For this exercise, restate word for word only the lines from the first line of the data to the line containing "0.73 | 0.26 |".

%%

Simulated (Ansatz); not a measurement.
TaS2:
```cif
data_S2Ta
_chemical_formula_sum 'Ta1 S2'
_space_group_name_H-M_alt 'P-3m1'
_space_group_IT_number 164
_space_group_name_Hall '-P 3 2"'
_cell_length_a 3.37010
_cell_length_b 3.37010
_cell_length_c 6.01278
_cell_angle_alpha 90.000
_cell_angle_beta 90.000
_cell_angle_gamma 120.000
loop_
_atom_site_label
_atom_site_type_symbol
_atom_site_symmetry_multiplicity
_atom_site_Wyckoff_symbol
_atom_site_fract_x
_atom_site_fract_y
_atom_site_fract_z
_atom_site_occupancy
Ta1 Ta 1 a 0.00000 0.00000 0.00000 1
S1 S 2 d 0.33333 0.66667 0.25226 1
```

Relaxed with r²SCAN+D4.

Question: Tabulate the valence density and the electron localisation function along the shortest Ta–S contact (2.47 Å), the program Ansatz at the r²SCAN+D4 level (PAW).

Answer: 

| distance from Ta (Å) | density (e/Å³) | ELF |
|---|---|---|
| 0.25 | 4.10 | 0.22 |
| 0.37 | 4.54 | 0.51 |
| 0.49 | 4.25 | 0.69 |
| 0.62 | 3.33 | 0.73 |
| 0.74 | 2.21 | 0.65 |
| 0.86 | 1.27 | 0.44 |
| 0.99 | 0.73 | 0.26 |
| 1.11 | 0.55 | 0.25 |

%%

▸ **Answer section**:
Simulated (Ansatz); not a measurement.
TaS2:
```cif
data_S2Ta
_chemical_formula_sum 'Ta1 S2'
_space_group_name_H-M_alt 'P-3m1'
_space_group_IT_number 164
_space_group_name_Hall '-P 3 2"'
_cell_length_a 3.37010
_cell_length_b 3.37010
_cell_length_c 6.01278
_cell_angle_alpha 90.000
_cell_angle_beta 90.000
_cell_angle_gamma 120.000
loop_
_atom_site_label
_atom_site_type_symbol
_atom_site_symmetry_multiplicity
_atom_site_Wyckoff_symbol
_atom_site_fract_x
_atom_site_fract_y
_atom_site_fract_z
_atom_site_occupancy
Ta1 Ta 1 a 0.00000 0.00000 0.00000 1
S1 S 2 d 0.33333 0.66667 0.25226 1
```

Relaxed with r²SCAN+D4.

Question: Tabulate the valence density and the electron localisation function along the shortest Ta–S contact (2.47 Å), the program Ansatz at the r²SCAN+D4 level (PAW).

Answer: 

| distance from Ta (Å) | density (e/Å³) | ELF |
|---|---|---|
| 0.25 | 4.10 | 0.22 |
| 0.37 | 4.54 | 0.51 |
| 0.49 | 4.25 | 0.69 |
| 0.62 | 3.33 | 0.73 |
| 0.74 | 2.21 | 0.65 |
| 0.86 | 1.27 | 0.44 |
| 0.99 | 0.73 | 0.26 |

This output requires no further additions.